Work request: The line with "# Simulating diffraction from CuNiS2", the line with "Wanted: positions, intensities", and all lines between them in the material below: return these exactly, and no others.

Study material:
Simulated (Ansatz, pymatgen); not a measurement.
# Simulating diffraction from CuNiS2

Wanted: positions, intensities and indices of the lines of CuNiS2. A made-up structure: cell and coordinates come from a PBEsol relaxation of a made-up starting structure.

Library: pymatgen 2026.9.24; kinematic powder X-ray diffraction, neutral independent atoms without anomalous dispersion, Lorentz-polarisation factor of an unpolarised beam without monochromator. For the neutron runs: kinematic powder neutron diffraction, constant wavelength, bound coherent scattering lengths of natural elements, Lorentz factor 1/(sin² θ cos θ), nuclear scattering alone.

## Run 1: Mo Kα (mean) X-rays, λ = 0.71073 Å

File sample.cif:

Written reply:
# Simulating diffraction from CuNiS2

Wanted: positions, intensities and indices of the lines of CuNiS2. A made-up structure: cell and coordinates come from a PBEsol relaxation of a made-up starting structure.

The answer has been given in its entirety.